## Action item
Copy out all of the entries, keeping every word the same.

## Information shown

::::::

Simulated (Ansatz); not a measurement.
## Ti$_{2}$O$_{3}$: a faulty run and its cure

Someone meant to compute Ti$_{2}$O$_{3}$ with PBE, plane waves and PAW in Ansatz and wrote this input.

::::::

## Written response
Simulated (Ansatz); not a measurement.
## Ti$_{2}$O$_{3}$: a faulty run and its cure

Someone meant to compute Ti$_{2}$O$_{3}$ with PBE, plane waves and PAW in Ansatz and wrote this input.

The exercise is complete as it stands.